Task item
Copy each entry below exactly as it reads.

Record set
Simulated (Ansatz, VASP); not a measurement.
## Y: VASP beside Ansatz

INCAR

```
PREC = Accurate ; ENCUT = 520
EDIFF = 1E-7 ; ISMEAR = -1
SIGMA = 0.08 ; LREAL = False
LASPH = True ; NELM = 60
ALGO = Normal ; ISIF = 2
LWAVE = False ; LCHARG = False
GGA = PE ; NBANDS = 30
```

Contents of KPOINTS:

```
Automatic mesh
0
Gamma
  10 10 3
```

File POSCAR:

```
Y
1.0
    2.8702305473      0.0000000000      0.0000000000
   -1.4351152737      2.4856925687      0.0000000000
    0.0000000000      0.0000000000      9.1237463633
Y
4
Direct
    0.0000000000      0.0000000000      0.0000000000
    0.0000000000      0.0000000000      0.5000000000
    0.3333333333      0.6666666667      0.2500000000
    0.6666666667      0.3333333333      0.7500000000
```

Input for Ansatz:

Your response
Simulated (Ansatz, VASP); not a measurement.
## Y: VASP beside Ansatz

INCAR

```
PREC = Accurate ; ENCUT = 520
EDIFF = 1E-7 ; ISMEAR = -1
SIGMA = 0.08 ; LREAL = False
LASPH = True ; NELM = 60
ALGO = Normal ; ISIF = 2
LWAVE = False ; LCHARG = False
GGA = PE ; NBANDS = 30
```

Contents of KPOINTS:

```
Automatic mesh
0
Gamma
  10 10 3
```

File POSCAR:

```
Y
1.0
    2.8702305473      0.0000000000      0.0000000000
   -1.4351152737      2.4856925687      0.0000000000
    0.0000000000      0.0000000000      9.1237463633
Y
4
Direct
    0.0000000000      0.0000000000      0.0000000000
    0.0000000000      0.0000000000      0.5000000000
    0.3333333333      0.6666666667      0.2500000000
    0.6666666667      0.3333333333      0.7500000000
```

Input for Ansatz:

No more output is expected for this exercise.